**WORK INSTRUCTION:**
Output every record again so that it matches the original word for word.

**INFORMATION PROVIDED:**
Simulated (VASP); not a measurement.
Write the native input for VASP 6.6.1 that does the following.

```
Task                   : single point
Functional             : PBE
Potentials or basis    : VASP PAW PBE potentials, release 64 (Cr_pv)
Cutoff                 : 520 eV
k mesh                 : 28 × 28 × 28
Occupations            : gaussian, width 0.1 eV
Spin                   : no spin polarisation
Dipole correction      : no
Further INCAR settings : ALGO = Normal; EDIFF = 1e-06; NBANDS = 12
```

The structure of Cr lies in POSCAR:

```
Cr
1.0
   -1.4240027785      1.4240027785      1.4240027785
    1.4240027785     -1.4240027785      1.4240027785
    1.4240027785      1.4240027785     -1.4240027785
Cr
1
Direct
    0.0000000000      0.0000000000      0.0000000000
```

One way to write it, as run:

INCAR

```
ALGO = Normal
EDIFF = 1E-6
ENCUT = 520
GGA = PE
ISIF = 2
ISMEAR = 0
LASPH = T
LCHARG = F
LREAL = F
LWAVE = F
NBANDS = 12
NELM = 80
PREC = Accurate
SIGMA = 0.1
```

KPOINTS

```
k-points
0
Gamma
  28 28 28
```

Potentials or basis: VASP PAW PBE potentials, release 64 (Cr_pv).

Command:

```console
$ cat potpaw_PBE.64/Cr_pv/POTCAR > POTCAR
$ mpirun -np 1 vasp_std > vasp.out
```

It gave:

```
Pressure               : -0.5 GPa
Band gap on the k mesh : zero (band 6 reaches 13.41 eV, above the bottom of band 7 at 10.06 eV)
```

**WRITTEN RESPONSE:**
Simulated (VASP); not a measurement.
Write the native input for VASP 6.6.1 that does the following.

```
Task                   : single point
Functional             : PBE
Potentials or basis    : VASP PAW PBE potentials, release 64 (Cr_pv)
Cutoff                 : 520 eV
k mesh                 : 28 × 28 × 28
Occupations            : gaussian, width 0.1 eV
Spin                   : no spin polarisation
Dipole correction      : no
Further INCAR settings : ALGO = Normal; EDIFF = 1e-06; NBANDS = 12
```

The structure of Cr lies in POSCAR:

```
Cr
1.0
   -1.4240027785      1.4240027785      1.4240027785
    1.4240027785     -1.4240027785      1.4240027785
    1.4240027785      1.4240027785     -1.4240027785
Cr
1
Direct
    0.0000000000      0.0000000000      0.0000000000
```

One way to write it, as run:

INCAR

```
ALGO = Normal
EDIFF = 1E-6
ENCUT = 520
GGA = PE
ISIF = 2
ISMEAR = 0
LASPH = T
LCHARG = F
LREAL = F
LWAVE = F
NBANDS = 12
NELM = 80
PREC = Accurate
SIGMA = 0.1
```

KPOINTS

```
k-points
0
Gamma
  28 28 28
```

Potentials or basis: VASP PAW PBE potentials, release 64 (Cr_pv).

Command:

```console
$ cat potpaw_PBE.64/Cr_pv/POTCAR > POTCAR
$ mpirun -np 1 vasp_std > vasp.out
```

It gave:

```
Pressure               : -0.5 GPa
Band gap on the k mesh : zero (band 6 reaches 13.41 eV, above the bottom of band 7 at 10.06 eV)
```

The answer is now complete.